- Data listing -
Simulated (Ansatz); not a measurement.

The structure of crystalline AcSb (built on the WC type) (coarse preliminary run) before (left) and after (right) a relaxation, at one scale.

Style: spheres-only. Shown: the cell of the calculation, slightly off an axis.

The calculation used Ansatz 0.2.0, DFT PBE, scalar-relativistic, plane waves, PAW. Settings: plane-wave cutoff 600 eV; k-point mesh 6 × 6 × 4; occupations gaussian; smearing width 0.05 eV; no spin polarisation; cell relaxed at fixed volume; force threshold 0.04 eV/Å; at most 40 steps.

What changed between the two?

- Work item -
Could you output each line above exactly as it was given?

- Exercise result -
Simulated (Ansatz); not a measurement.

The structure of crystalline AcSb (built on the WC type) (coarse preliminary run) before (left) and after (right) a relaxation, at one scale.

Style: spheres-only. Shown: the cell of the calculation, slightly off an axis.

The calculation used Ansatz 0.2.0, DFT PBE, scalar-relativistic, plane waves, PAW. Settings: plane-wave cutoff 600 eV; k-point mesh 6 × 6 × 4; occupations gaussian; smearing width 0.05 eV; no spin polarisation; cell relaxed at fixed volume; force threshold 0.04 eV/Å; at most 40 steps.

What changed between the two?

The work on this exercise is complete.